• _Assigned task_
Go through the entries below from the first line and output each one exactly, up to and including the line with "# Bi2Pd (Urvantsevite): free".

★ ★ ★ ★ ★
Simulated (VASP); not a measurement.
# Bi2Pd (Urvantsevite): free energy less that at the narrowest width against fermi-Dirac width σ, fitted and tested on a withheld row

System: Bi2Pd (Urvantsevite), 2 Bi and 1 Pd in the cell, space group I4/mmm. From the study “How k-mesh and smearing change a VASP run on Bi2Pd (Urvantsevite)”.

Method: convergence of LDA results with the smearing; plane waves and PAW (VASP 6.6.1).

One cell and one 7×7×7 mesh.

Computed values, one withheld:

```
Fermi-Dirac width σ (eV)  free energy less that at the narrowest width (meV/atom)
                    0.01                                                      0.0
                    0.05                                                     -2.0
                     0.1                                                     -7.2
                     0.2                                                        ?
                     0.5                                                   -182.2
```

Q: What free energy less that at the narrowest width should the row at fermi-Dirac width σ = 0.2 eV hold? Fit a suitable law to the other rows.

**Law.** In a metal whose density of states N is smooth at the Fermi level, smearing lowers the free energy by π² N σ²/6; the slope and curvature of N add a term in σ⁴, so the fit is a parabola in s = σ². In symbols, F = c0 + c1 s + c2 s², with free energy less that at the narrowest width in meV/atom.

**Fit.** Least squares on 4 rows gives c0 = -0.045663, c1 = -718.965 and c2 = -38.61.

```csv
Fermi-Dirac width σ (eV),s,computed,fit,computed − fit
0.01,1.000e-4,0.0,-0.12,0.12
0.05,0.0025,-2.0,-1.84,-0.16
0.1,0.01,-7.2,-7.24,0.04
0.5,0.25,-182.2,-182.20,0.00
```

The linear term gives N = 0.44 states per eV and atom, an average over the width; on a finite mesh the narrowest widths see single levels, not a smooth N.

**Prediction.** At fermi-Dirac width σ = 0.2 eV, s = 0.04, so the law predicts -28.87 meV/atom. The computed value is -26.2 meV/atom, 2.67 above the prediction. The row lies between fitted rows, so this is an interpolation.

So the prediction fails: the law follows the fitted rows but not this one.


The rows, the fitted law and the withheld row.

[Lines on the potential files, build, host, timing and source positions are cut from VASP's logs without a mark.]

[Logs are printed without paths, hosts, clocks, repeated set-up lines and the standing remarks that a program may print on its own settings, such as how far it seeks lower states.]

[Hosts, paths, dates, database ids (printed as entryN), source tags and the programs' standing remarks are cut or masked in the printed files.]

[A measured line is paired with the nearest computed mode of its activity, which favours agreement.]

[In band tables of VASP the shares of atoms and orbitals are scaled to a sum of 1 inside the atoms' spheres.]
★ ★ ★ ★ ★

• _Exercise output_
Simulated (VASP); not a measurement.
# Bi2Pd (Urvantsevite): free energy less that at the narrowest width against fermi-Dirac width σ, fitted and tested on a withheld row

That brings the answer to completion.